» **ASSIGNMENT**
Starting at the first line of the listing below and ending at the line with "Question: What does", copy each line exactly.

» **DATA EXTRACT**
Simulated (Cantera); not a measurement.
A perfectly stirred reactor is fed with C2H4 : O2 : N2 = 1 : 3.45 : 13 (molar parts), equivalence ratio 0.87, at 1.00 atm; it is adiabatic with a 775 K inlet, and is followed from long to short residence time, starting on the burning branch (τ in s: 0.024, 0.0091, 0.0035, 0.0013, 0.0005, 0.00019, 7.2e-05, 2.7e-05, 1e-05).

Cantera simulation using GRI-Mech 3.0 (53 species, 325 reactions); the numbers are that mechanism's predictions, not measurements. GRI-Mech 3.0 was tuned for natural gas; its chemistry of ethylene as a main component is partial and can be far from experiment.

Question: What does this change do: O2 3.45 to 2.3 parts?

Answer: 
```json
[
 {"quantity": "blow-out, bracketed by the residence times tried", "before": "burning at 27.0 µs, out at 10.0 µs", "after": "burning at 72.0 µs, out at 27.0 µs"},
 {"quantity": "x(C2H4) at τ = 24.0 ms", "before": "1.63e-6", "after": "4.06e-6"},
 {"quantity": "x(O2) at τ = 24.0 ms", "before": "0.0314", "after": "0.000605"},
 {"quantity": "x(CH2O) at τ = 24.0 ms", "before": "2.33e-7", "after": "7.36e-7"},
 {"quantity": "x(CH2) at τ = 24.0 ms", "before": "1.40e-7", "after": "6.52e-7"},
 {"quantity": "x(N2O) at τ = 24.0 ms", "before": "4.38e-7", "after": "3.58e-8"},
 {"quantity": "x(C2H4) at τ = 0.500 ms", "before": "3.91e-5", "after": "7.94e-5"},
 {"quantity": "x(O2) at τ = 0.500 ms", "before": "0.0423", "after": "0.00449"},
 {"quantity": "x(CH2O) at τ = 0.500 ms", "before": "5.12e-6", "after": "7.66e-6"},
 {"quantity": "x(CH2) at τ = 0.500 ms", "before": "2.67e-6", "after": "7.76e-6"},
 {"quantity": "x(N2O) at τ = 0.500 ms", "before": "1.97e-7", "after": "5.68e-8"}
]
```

» **TASK ANSWER**
Simulated (Cantera); not a measurement.
A perfectly stirred reactor is fed with C2H4 : O2 : N2 = 1 : 3.45 : 13 (molar parts), equivalence ratio 0.87, at 1.00 atm; it is adiabatic with a 775 K inlet, and is followed from long to short residence time, starting on the burning branch (τ in s: 0.024, 0.0091, 0.0035, 0.0013, 0.0005, 0.00019, 7.2e-05, 2.7e-05, 1e-05).

Cantera simulation using GRI-Mech 3.0 (53 species, 325 reactions); the numbers are that mechanism's predictions, not measurements. GRI-Mech 3.0 was tuned for natural gas; its chemistry of ethylene as a main component is partial and can be far from experiment.

Question: What does this change do: O2 3.45 to 2.3 parts?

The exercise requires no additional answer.